--- Exercise ---
An exact reproduction of the data below is the required answer.

--- Information supplied ---
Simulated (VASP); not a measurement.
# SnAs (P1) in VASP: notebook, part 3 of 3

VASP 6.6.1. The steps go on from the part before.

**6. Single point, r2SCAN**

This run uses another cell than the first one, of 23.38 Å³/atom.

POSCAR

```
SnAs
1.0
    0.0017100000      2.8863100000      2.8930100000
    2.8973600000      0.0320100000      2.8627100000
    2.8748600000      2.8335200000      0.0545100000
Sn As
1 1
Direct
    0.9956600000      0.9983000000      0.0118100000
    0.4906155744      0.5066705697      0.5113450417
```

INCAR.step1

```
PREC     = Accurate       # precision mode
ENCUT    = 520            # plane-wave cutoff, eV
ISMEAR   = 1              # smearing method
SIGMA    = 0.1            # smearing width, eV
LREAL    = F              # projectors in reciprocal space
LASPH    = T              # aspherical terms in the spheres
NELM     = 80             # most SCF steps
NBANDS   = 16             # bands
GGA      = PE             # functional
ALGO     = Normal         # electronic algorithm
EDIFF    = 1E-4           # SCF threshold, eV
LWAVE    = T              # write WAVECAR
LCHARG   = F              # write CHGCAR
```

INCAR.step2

--- Written solution ---
Simulated (VASP); not a measurement.
# SnAs (P1) in VASP: notebook, part 3 of 3

VASP 6.6.1. The steps go on from the part before.

**6. Single point, r2SCAN**

This run uses another cell than the first one, of 23.38 Å³/atom.

POSCAR

```
SnAs
1.0
    0.0017100000      2.8863100000      2.8930100000
    2.8973600000      0.0320100000      2.8627100000
    2.8748600000      2.8335200000      0.0545100000
Sn As
1 1
Direct
    0.9956600000      0.9983000000      0.0118100000
    0.4906155744      0.5066705697      0.5113450417
```

INCAR.step1

```
PREC     = Accurate       # precision mode
ENCUT    = 520            # plane-wave cutoff, eV
ISMEAR   = 1              # smearing method
SIGMA    = 0.1            # smearing width, eV
LREAL    = F              # projectors in reciprocal space
LASPH    = T              # aspherical terms in the spheres
NELM     = 80             # most SCF steps
NBANDS   = 16             # bands
GGA      = PE             # functional
ALGO     = Normal         # electronic algorithm
EDIFF    = 1E-4           # SCF threshold, eV
LWAVE    = T              # write WAVECAR
LCHARG   = F              # write CHGCAR
```

INCAR.step2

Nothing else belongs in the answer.